→ **REQUIRED ACTION**: Copy out the data that follows exactly, leaving out no line.

→ **RECORD SET**:
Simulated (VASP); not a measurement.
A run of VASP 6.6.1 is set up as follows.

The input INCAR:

→ **RESULT**:
Simulated (VASP); not a measurement.
A run of VASP 6.6.1 is set up as follows.

The input INCAR:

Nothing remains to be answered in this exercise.